- WORK REQUEST
In the entries that follow, find the line containing "The starting structure"; from there, copy every line exactly through the line containing "Figures and captions".

..........

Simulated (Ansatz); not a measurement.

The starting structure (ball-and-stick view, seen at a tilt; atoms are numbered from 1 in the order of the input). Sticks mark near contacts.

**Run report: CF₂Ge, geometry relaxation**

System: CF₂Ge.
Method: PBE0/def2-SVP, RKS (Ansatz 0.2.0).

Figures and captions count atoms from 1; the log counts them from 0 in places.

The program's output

..........

- WRITTEN ANSWER
The starting structure (ball-and-stick view, seen at a tilt; atoms are numbered from 1 in the order of the input). Sticks mark near contacts.

**Run report: CF₂Ge, geometry relaxation**

System: CF₂Ge.
Method: PBE0/def2-SVP, RKS (Ansatz 0.2.0).

Figures and captions count atoms from 1; the log counts them from 0 in places.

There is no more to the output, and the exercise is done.